STORED DATA:
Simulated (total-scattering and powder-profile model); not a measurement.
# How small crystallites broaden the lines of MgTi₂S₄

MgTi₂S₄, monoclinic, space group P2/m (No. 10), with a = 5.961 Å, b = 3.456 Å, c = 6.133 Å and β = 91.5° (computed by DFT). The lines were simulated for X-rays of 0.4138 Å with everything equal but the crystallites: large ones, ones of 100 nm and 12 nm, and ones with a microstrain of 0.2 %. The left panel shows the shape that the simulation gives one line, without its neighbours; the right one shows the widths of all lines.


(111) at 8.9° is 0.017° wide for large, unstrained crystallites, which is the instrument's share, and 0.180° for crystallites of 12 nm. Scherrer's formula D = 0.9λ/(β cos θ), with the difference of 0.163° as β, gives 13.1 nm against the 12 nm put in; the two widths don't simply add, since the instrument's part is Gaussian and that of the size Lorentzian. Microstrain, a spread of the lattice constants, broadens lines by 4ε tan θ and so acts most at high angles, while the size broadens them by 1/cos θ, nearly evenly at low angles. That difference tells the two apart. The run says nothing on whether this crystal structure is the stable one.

EXERCISE:
Once you have read the records, write every one of them out again exactly.

YOUR SOLUTION:
Simulated (total-scattering and powder-profile model); not a measurement.
# How small crystallites broaden the lines of MgTi₂S₄

MgTi₂S₄, monoclinic, space group P2/m (No. 10), with a = 5.961 Å, b = 3.456 Å, c = 6.133 Å and β = 91.5° (computed by DFT). The lines were simulated for X-rays of 0.4138 Å with everything equal but the crystallites: large ones, ones of 100 nm and 12 nm, and ones with a microstrain of 0.2 %. The left panel shows the shape that the simulation gives one line, without its neighbours; the right one shows the widths of all lines.


(111) at 8.9° is 0.017° wide for large, unstrained crystallites, which is the instrument's share, and 0.180° for crystallites of 12 nm. Scherrer's formula D = 0.9λ/(β cos θ), with the difference of 0.163° as β, gives 13.1 nm against the 12 nm put in; the two widths don't simply add, since the instrument's part is Gaussian and that of the size Lorentzian. Microstrain, a spread of the lattice constants, broadens lines by 4ε tan θ and so acts most at high angles, while the size broadens them by 1/cos θ, nearly evenly at low angles. That difference tells the two apart. The run says nothing on whether this crystal structure is the stable one.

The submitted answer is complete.